» **Data supplied**
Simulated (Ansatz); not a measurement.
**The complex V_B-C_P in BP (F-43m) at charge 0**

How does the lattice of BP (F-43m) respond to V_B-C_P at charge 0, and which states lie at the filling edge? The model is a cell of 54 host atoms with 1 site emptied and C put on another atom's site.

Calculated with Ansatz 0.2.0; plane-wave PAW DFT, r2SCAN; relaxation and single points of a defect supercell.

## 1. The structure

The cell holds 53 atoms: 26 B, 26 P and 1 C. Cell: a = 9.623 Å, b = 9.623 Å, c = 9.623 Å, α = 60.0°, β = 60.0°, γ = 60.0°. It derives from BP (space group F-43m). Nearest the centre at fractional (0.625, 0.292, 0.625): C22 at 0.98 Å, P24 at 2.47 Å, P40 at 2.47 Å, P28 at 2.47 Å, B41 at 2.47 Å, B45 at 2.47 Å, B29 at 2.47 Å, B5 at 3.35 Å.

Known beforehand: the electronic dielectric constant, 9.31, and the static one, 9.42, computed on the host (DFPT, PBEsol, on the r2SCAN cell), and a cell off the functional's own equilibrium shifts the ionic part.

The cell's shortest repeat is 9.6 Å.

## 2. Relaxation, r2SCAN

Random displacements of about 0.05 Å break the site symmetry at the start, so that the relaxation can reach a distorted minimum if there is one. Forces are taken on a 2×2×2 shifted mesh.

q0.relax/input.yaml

» **Work instruction**
What the task asks for is a word-for-word repeat of the lines above, from the first through the one containing "Random displacements of".

» **Worked solution**
Simulated (Ansatz); not a measurement.
**The complex V_B-C_P in BP (F-43m) at charge 0**

How does the lattice of BP (F-43m) respond to V_B-C_P at charge 0, and which states lie at the filling edge? The model is a cell of 54 host atoms with 1 site emptied and C put on another atom's site.

Calculated with Ansatz 0.2.0; plane-wave PAW DFT, r2SCAN; relaxation and single points of a defect supercell.

## 1. The structure

The cell holds 53 atoms: 26 B, 26 P and 1 C. Cell: a = 9.623 Å, b = 9.623 Å, c = 9.623 Å, α = 60.0°, β = 60.0°, γ = 60.0°. It derives from BP (space group F-43m). Nearest the centre at fractional (0.625, 0.292, 0.625): C22 at 0.98 Å, P24 at 2.47 Å, P40 at 2.47 Å, P28 at 2.47 Å, B41 at 2.47 Å, B45 at 2.47 Å, B29 at 2.47 Å, B5 at 3.35 Å.

Known beforehand: the electronic dielectric constant, 9.31, and the static one, 9.42, computed on the host (DFPT, PBEsol, on the r2SCAN cell), and a cell off the functional's own equilibrium shifts the ionic part.

The cell's shortest repeat is 9.6 Å.

## 2. Relaxation, r2SCAN

Random displacements of about 0.05 Å break the site symmetry at the start, so that the relaxation can reach a distorted minimum if there is one. Forces are taken on a 2×2×2 shifted mesh.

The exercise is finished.